******

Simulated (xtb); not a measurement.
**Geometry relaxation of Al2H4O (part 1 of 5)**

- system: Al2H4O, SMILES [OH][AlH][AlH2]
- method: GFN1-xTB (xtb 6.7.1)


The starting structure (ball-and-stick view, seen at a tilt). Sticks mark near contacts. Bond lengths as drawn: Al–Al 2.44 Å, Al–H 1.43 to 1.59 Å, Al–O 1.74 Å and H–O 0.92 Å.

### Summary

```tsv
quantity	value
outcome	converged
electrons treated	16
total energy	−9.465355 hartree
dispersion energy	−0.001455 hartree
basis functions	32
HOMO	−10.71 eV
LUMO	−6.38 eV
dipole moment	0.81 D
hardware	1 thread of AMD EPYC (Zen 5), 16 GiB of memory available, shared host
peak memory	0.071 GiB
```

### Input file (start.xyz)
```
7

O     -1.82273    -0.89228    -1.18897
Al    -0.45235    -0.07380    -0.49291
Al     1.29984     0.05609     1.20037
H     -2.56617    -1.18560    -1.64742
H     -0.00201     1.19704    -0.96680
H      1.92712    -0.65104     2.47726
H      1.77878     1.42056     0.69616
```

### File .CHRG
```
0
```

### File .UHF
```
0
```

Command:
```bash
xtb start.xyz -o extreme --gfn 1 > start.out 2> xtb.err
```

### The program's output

******

**BRIEF**
Copy the entries word for word. Start at the first line and end with the line containing "The starting structure".

**RESPONSE AREA**
Simulated (xtb); not a measurement.
**Geometry relaxation of Al2H4O (part 1 of 5)**

- system: Al2H4O, SMILES [OH][AlH][AlH2]
- method: GFN1-xTB (xtb 6.7.1)


The starting structure (ball-and-stick view, seen at a tilt). Sticks mark near contacts. Bond lengths as drawn: Al–Al 2.44 Å, Al–H 1.43 to 1.59 Å, Al–O 1.74 Å and H–O 0.92 Å.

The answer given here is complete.